╭──

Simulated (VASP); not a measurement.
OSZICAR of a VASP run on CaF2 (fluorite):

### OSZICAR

╰──

Retype each line above with no alterations.

Result:
Simulated (VASP); not a measurement.
OSZICAR of a VASP run on CaF2 (fluorite):

### OSZICAR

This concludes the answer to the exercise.